__Information given__:
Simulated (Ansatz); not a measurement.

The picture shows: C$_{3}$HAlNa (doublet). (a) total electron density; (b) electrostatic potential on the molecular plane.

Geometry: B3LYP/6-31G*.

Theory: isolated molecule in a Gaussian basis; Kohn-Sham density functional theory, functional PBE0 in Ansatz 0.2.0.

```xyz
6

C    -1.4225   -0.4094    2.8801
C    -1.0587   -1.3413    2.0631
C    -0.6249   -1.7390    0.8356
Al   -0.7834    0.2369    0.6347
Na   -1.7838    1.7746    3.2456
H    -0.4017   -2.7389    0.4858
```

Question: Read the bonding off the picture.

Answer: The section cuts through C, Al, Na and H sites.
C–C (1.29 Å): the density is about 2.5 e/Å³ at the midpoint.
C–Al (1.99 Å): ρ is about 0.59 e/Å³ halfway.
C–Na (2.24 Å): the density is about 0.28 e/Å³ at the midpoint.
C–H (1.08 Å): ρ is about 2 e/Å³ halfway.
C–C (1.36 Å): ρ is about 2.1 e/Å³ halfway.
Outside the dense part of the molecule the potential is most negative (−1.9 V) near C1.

__Work item__: Begin at the line that has "Theory: isolated molecule" in the entries above; stop after the line that has "C–C (1.36 Å): ρ is about 2.1 e/Å³ halfway.". Transcribe exactly those lines and no others.

__Exercise solution__:
Theory: isolated molecule in a Gaussian basis; Kohn-Sham density functional theory, functional PBE0 in Ansatz 0.2.0.

```xyz
6

C    -1.4225   -0.4094    2.8801
C    -1.0587   -1.3413    2.0631
C    -0.6249   -1.7390    0.8356
Al   -0.7834    0.2369    0.6347
Na   -1.7838    1.7746    3.2456
H    -0.4017   -2.7389    0.4858
```

Question: Read the bonding off the picture.

Answer: The section cuts through C, Al, Na and H sites.
C–C (1.29 Å): the density is about 2.5 e/Å³ at the midpoint.
C–Al (1.99 Å): ρ is about 0.59 e/Å³ halfway.
C–Na (2.24 Å): the density is about 0.28 e/Å³ at the midpoint.
C–H (1.08 Å): ρ is about 2 e/Å³ halfway.
C–C (1.36 Å): ρ is about 2.1 e/Å³ halfway.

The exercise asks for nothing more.